> _WORK REQUEST_:
Please print all of the entries, matching them exactly.

-------- RECORD SET
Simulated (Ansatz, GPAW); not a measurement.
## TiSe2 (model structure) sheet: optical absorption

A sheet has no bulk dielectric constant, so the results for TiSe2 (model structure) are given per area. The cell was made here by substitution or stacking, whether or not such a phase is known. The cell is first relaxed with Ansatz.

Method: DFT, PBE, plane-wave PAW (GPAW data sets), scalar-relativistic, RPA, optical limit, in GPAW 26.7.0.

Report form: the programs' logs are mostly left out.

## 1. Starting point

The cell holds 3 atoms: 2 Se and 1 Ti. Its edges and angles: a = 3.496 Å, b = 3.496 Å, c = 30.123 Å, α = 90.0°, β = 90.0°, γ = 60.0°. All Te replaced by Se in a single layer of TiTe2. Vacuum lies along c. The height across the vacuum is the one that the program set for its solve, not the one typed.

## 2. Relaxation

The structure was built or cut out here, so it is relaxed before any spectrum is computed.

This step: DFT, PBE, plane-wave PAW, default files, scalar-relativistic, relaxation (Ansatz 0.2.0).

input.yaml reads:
----------------

> _TASK OUTPUT_:
Simulated (Ansatz, GPAW); not a measurement.
## TiSe2 (model structure) sheet: optical absorption

A sheet has no bulk dielectric constant, so the results for TiSe2 (model structure) are given per area. The cell was made here by substitution or stacking, whether or not such a phase is known. The cell is first relaxed with Ansatz.

Method: DFT, PBE, plane-wave PAW (GPAW data sets), scalar-relativistic, RPA, optical limit, in GPAW 26.7.0.

Report form: the programs' logs are mostly left out.

## 1. Starting point

The cell holds 3 atoms: 2 Se and 1 Ti. Its edges and angles: a = 3.496 Å, b = 3.496 Å, c = 30.123 Å, α = 90.0°, β = 90.0°, γ = 60.0°. All Te replaced by Se in a single layer of TiTe2. Vacuum lies along c. The height across the vacuum is the one that the program set for its solve, not the one typed.

## 2. Relaxation

The structure was built or cut out here, so it is relaxed before any spectrum is computed.

This step: DFT, PBE, plane-wave PAW, default files, scalar-relativistic, relaxation (Ansatz 0.2.0).

input.yaml reads:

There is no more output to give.